* _ACTION ITEM_: Restate the entries word for word, leaving nothing out.

* _RECORDS SUPPLIED_:
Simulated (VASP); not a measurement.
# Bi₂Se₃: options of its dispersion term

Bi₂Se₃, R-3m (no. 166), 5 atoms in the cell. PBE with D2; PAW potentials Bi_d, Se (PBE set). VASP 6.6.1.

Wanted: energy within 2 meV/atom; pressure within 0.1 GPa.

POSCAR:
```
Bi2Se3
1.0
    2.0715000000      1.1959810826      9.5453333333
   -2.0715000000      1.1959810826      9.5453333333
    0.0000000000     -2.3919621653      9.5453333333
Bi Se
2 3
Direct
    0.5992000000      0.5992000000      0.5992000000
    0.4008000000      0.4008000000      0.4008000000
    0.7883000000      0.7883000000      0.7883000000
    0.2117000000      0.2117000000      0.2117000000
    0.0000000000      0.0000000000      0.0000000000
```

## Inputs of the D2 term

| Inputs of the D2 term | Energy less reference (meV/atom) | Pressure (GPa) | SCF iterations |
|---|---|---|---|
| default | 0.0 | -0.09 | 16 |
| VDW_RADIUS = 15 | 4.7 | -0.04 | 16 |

* _WRITTEN RESPONSE_:
Simulated (VASP); not a measurement.
# Bi₂Se₃: options of its dispersion term

Bi₂Se₃, R-3m (no. 166), 5 atoms in the cell. PBE with D2; PAW potentials Bi_d, Se (PBE set). VASP 6.6.1.

Wanted: energy within 2 meV/atom; pressure within 0.1 GPa.

POSCAR:
```
Bi2Se3
1.0
    2.0715000000      1.1959810826      9.5453333333
   -2.0715000000      1.1959810826      9.5453333333
    0.0000000000     -2.3919621653      9.5453333333
Bi Se
2 3
Direct
    0.5992000000      0.5992000000      0.5992000000
    0.4008000000      0.4008000000      0.4008000000
    0.7883000000      0.7883000000      0.7883000000
    0.2117000000      0.2117000000      0.2117000000
    0.0000000000      0.0000000000      0.0000000000
```

## Inputs of the D2 term

| Inputs of the D2 term | Energy less reference (meV/atom) | Pressure (GPa) | SCF iterations |
|---|---|---|---|
| default | 0.0 | -0.09 | 16 |
| VDW_RADIUS = 15 | 4.7 | -0.04 | 16 |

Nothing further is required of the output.